# Task item
Give the data again exactly, from its opening line through the line in which "eV | fixed |" appears.

# Supplied material
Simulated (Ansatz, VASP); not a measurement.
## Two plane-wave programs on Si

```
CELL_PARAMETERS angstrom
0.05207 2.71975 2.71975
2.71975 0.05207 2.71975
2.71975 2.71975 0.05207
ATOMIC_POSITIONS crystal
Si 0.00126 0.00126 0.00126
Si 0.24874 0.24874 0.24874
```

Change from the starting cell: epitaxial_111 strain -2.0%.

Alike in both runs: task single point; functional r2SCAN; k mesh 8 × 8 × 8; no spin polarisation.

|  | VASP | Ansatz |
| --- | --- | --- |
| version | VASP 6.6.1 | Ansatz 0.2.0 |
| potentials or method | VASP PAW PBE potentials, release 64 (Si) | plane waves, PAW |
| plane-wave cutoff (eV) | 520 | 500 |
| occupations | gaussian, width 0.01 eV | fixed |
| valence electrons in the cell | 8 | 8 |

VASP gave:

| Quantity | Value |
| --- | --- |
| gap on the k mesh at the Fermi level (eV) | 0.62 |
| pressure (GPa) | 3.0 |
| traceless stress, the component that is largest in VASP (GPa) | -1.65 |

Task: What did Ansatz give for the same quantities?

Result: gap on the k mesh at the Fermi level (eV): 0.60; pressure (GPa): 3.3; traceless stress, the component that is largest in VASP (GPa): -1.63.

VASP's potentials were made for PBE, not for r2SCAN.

# Task output
Simulated (Ansatz, VASP); not a measurement.
## Two plane-wave programs on Si

```
CELL_PARAMETERS angstrom
0.05207 2.71975 2.71975
2.71975 0.05207 2.71975
2.71975 2.71975 0.05207
ATOMIC_POSITIONS crystal
Si 0.00126 0.00126 0.00126
Si 0.24874 0.24874 0.24874
```

Change from the starting cell: epitaxial_111 strain -2.0%.

Alike in both runs: task single point; functional r2SCAN; k mesh 8 × 8 × 8; no spin polarisation.

|  | VASP | Ansatz |
| --- | --- | --- |
| version | VASP 6.6.1 | Ansatz 0.2.0 |
| potentials or method | VASP PAW PBE potentials, release 64 (Si) | plane waves, PAW |
| plane-wave cutoff (eV) | 520 | 500 |
| occupations | gaussian, width 0.01 eV | fixed |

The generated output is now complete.